DATA EXTRACT:
· · · · · · ·

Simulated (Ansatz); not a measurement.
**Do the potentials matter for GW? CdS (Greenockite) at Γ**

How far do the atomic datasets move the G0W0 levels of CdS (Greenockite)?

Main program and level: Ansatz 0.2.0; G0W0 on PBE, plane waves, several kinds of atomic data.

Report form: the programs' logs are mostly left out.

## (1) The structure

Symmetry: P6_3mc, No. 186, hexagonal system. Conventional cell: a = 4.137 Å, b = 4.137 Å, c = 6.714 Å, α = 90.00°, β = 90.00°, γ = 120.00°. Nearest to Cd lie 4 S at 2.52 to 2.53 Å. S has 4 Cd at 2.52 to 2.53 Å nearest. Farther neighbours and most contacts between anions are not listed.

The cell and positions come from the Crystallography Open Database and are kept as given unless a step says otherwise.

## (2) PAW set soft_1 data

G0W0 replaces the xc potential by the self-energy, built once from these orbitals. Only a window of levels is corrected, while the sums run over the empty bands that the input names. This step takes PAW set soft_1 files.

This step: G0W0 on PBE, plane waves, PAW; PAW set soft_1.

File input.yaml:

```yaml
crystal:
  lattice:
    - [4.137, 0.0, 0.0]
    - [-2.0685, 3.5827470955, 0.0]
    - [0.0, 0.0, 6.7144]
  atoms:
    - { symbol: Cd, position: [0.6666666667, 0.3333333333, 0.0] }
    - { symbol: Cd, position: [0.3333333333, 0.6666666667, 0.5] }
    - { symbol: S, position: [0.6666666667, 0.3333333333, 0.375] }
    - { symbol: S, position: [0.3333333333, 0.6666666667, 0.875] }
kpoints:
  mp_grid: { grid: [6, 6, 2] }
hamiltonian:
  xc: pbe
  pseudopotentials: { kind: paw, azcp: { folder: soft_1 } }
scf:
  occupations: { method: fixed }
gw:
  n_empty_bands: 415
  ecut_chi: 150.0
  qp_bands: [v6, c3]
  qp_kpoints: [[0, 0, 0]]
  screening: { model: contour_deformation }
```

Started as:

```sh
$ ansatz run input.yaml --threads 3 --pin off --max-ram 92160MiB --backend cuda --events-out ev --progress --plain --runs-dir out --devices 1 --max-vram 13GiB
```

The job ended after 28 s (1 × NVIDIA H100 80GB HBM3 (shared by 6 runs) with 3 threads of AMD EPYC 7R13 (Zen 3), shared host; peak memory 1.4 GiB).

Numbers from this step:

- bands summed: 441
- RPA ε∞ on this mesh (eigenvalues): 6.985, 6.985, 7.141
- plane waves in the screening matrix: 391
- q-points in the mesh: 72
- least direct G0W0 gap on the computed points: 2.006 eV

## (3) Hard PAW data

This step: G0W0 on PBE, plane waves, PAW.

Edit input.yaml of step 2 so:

· · · · · · ·

ASSIGNED TASK: Using the entries above, quote each line verbatim from the first through the line that contains "Report form: the".

ANSWER SECTION:
Simulated (Ansatz); not a measurement.
**Do the potentials matter for GW? CdS (Greenockite) at Γ**

How far do the atomic datasets move the G0W0 levels of CdS (Greenockite)?

Main program and level: Ansatz 0.2.0; G0W0 on PBE, plane waves, several kinds of atomic data.

Report form: the programs' logs are mostly left out.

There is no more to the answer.